▶ Brief
Print out every record below, exactly as written.

################

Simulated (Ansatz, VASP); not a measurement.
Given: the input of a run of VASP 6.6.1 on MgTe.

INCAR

################

▶ Exercise answer
Simulated (Ansatz, VASP); not a measurement.
Given: the input of a run of VASP 6.6.1 on MgTe.

INCAR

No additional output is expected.